Data for review |
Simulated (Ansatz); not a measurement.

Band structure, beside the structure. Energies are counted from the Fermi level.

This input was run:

Work instruction | Every entry above must appear again in the reply, exactly as it stands.

Written reply |
Simulated (Ansatz); not a measurement.

Band structure, beside the structure. Energies are counted from the Fermi level.

This input was run:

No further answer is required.